→ DATA FOR REVIEW
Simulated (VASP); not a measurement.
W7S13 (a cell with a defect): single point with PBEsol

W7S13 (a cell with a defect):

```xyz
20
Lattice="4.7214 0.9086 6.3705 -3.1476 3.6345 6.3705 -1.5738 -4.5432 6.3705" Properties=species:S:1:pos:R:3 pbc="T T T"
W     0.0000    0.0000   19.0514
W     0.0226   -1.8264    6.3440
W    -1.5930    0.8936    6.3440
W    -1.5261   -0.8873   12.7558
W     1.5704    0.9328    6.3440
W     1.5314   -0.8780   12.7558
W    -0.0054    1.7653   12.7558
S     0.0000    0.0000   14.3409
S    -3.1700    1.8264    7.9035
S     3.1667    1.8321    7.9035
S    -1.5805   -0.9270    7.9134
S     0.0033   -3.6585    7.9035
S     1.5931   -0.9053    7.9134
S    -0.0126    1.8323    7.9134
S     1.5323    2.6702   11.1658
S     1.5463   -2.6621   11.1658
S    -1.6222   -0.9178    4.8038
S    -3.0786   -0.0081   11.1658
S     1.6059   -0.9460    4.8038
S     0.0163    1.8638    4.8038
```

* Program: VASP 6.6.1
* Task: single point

→ WORK TASK
Reproduce the lines of the entries above from the one with "W7S13 (a cell with a defect): single" to the one with "Program: VASP 6.6.1", both included, exactly and without any other line.

→ ANSWER SECTION
W7S13 (a cell with a defect): single point with PBEsol

W7S13 (a cell with a defect):

```xyz
20
Lattice="4.7214 0.9086 6.3705 -3.1476 3.6345 6.3705 -1.5738 -4.5432 6.3705" Properties=species:S:1:pos:R:3 pbc="T T T"
W     0.0000    0.0000   19.0514
W     0.0226   -1.8264    6.3440
W    -1.5930    0.8936    6.3440
W    -1.5261   -0.8873   12.7558
W     1.5704    0.9328    6.3440
W     1.5314   -0.8780   12.7558
W    -0.0054    1.7653   12.7558
S     0.0000    0.0000   14.3409
S    -3.1700    1.8264    7.9035
S     3.1667    1.8321    7.9035
S    -1.5805   -0.9270    7.9134
S     0.0033   -3.6585    7.9035
S     1.5931   -0.9053    7.9134
S    -0.0126    1.8323    7.9134
S     1.5323    2.6702   11.1658
S     1.5463   -2.6621   11.1658
S    -1.6222   -0.9178    4.8038
S    -3.0786   -0.0081   11.1658
S     1.6059   -0.9460    4.8038
S     0.0163    1.8638    4.8038
```

* Program: VASP 6.6.1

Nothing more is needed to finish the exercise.